Exercise> Please repeat the listing in its entirety, without any alteration.

▬▬▬▬▬▬
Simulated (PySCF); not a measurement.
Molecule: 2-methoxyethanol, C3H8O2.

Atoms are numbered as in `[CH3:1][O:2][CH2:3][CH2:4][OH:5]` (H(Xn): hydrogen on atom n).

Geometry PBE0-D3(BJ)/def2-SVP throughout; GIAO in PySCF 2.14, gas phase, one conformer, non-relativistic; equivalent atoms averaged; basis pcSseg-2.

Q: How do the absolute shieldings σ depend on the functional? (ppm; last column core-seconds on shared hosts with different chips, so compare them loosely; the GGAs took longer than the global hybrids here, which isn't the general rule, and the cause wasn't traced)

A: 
▬▬▬▬▬▬

Result>
Simulated (PySCF); not a measurement.
Molecule: 2-methoxyethanol, C3H8O2.

Atoms are numbered as in `[CH3:1][O:2][CH2:3][CH2:4][OH:5]` (H(Xn): hydrogen on atom n).

Geometry PBE0-D3(BJ)/def2-SVP throughout; GIAO in PySCF 2.14, gas phase, one conformer, non-relativistic; equivalent atoms averaged; basis pcSseg-2.

Q: How do the absolute shieldings σ depend on the functional? (ppm; last column core-seconds on shared hosts with different chips, so compare them loosely; the GGAs took longer than the global hybrids here, which isn't the general rule, and the cause wasn't traced)

A: 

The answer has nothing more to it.